> **Given information**
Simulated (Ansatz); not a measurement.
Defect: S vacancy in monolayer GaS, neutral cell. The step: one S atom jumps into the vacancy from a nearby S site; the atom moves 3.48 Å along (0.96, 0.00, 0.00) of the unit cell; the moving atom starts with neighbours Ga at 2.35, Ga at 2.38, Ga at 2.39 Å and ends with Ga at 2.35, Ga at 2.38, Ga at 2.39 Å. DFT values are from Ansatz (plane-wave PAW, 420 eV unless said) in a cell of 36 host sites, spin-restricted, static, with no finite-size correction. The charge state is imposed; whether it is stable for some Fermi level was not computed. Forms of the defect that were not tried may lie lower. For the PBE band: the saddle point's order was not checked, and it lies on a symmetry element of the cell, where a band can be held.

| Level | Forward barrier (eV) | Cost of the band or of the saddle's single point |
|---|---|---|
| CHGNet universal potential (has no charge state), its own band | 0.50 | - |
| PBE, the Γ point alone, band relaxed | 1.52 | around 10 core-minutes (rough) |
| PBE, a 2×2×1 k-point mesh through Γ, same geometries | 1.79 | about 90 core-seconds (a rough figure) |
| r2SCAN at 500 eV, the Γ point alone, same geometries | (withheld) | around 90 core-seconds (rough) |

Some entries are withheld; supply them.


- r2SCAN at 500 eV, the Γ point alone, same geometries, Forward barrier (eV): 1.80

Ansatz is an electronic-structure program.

> **Work item**
Your answer must consist only of the lines from the start of the records above through the line with "rough figure) |", each retyped exactly.

> **Solution**
Simulated (Ansatz); not a measurement.
Defect: S vacancy in monolayer GaS, neutral cell. The step: one S atom jumps into the vacancy from a nearby S site; the atom moves 3.48 Å along (0.96, 0.00, 0.00) of the unit cell; the moving atom starts with neighbours Ga at 2.35, Ga at 2.38, Ga at 2.39 Å and ends with Ga at 2.35, Ga at 2.38, Ga at 2.39 Å. DFT values are from Ansatz (plane-wave PAW, 420 eV unless said) in a cell of 36 host sites, spin-restricted, static, with no finite-size correction. The charge state is imposed; whether it is stable for some Fermi level was not computed. Forms of the defect that were not tried may lie lower. For the PBE band: the saddle point's order was not checked, and it lies on a symmetry element of the cell, where a band can be held.

| Level | Forward barrier (eV) | Cost of the band or of the saddle's single point |
|---|---|---|
| CHGNet universal potential (has no charge state), its own band | 0.50 | - |
| PBE, the Γ point alone, band relaxed | 1.52 | around 10 core-minutes (rough) |
| PBE, a 2×2×1 k-point mesh through Γ, same geometries | 1.79 | about 90 core-seconds (a rough figure) |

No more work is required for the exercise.